Required action
Nothing but the lines from the one containing "Temperature and zero-point" through the one containing "Problem. Write the", both included, should be given again, each exactly as written below.

[Start of Attachment]

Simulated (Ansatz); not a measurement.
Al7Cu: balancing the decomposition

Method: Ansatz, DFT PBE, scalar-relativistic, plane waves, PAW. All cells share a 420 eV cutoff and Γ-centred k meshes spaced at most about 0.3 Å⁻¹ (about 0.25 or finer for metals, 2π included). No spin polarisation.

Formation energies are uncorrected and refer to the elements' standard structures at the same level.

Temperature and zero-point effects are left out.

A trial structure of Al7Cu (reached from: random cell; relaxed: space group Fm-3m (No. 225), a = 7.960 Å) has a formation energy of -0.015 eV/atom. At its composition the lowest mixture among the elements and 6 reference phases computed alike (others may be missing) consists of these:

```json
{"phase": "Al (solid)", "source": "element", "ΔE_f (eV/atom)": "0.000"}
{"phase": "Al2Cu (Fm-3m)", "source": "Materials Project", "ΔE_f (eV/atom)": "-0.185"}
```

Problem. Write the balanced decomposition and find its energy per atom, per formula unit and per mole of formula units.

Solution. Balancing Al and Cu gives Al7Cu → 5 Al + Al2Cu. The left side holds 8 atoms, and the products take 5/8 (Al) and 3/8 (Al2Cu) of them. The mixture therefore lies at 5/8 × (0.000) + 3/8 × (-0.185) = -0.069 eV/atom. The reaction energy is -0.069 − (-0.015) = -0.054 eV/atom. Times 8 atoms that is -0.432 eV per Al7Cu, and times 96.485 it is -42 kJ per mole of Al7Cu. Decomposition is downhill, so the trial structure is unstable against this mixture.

[End of Attachment]

Answer space
Temperature and zero-point effects are left out.

A trial structure of Al7Cu (reached from: random cell; relaxed: space group Fm-3m (No. 225), a = 7.960 Å) has a formation energy of -0.015 eV/atom. At its composition the lowest mixture among the elements and 6 reference phases computed alike (others may be missing) consists of these:

```json
{"phase": "Al (solid)", "source": "element", "ΔE_f (eV/atom)": "0.000"}
{"phase": "Al2Cu (Fm-3m)", "source": "Materials Project", "ΔE_f (eV/atom)": "-0.185"}
```

Problem. Write the balanced decomposition and find its energy per atom, per formula unit and per mole of formula units.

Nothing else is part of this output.